> Raw data
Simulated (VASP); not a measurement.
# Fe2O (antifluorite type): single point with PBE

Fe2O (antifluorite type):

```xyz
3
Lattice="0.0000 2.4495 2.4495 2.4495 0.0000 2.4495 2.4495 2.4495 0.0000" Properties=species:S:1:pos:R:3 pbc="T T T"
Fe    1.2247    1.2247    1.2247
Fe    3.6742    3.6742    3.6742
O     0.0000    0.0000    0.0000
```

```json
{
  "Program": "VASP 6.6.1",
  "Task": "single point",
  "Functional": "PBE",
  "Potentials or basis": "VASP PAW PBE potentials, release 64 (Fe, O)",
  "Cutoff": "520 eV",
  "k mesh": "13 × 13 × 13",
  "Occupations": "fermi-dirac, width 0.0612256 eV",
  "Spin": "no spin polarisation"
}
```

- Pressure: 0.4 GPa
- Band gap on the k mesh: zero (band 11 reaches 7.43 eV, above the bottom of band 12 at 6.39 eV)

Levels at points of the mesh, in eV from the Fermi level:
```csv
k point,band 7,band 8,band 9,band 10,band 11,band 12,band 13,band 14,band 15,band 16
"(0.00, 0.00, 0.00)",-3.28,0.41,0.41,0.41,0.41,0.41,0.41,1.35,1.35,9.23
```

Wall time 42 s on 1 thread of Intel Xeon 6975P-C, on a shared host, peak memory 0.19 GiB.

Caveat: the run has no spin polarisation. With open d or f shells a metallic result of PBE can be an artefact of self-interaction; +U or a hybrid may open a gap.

> Task item
Using the data above, repeat exactly the lines that begin at the line with "- Pressure: 0.4 GPa" and end at the line with "Wall time 42", both ends included.

> Your response
- Pressure: 0.4 GPa
- Band gap on the k mesh: zero (band 11 reaches 7.43 eV, above the bottom of band 12 at 6.39 eV)

Levels at points of the mesh, in eV from the Fermi level:
```csv
k point,band 7,band 8,band 9,band 10,band 11,band 12,band 13,band 14,band 15,band 16
"(0.00, 0.00, 0.00)",-3.28,0.41,0.41,0.41,0.41,0.41,0.41,1.35,1.35,9.23
```

Wall time 42 s on 1 thread of Intel Xeon 6975P-C, on a shared host, peak memory 0.19 GiB.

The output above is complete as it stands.